PROVIDED MATERIAL:
+-------+
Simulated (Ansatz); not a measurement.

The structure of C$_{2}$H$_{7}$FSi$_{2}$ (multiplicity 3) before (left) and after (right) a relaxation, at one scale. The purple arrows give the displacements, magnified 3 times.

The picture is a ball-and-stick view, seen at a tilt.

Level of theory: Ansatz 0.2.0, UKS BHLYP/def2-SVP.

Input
+-------+

WORK TASK: Produce a word-for-word copy of all the entries above.

TASK ANSWER:
Simulated (Ansatz); not a measurement.

The structure of C$_{2}$H$_{7}$FSi$_{2}$ (multiplicity 3) before (left) and after (right) a relaxation, at one scale. The purple arrows give the displacements, magnified 3 times.

The picture is a ball-and-stick view, seen at a tilt.

Level of theory: Ansatz 0.2.0, UKS BHLYP/def2-SVP.

Input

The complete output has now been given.